## EXCERPTED DATA:
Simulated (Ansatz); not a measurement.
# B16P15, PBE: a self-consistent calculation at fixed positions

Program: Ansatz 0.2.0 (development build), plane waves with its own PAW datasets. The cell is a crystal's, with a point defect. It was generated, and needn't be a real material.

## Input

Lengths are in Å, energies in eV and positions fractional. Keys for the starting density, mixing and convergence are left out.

## REQUIRED ACTION:
Each record above is to be given again without any change to its wording.

## TASK SOLUTION:
Simulated (Ansatz); not a measurement.
# B16P15, PBE: a self-consistent calculation at fixed positions

Program: Ansatz 0.2.0 (development build), plane waves with its own PAW datasets. The cell is a crystal's, with a point defect. It was generated, and needn't be a real material.

## Input

Lengths are in Å, energies in eV and positions fractional. Keys for the starting density, mixing and convergence are left out.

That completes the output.